▶ _Record excerpts_:
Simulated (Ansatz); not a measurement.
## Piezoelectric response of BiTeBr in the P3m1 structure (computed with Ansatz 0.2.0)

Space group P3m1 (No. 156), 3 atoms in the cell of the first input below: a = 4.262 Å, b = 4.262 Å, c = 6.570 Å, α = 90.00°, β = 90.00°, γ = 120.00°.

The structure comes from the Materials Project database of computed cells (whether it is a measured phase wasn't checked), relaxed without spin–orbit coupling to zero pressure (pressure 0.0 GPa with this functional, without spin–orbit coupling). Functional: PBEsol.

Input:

▶ _Assignment_: Transcribe all entries exactly as they are given.

▶ _Answer space_:
Simulated (Ansatz); not a measurement.
## Piezoelectric response of BiTeBr in the P3m1 structure (computed with Ansatz 0.2.0)

Space group P3m1 (No. 156), 3 atoms in the cell of the first input below: a = 4.262 Å, b = 4.262 Å, c = 6.570 Å, α = 90.00°, β = 90.00°, γ = 120.00°.

The structure comes from the Materials Project database of computed cells (whether it is a measured phase wasn't checked), relaxed without spin–orbit coupling to zero pressure (pressure 0.0 GPa with this functional, without spin–orbit coupling). Functional: PBEsol.

Input:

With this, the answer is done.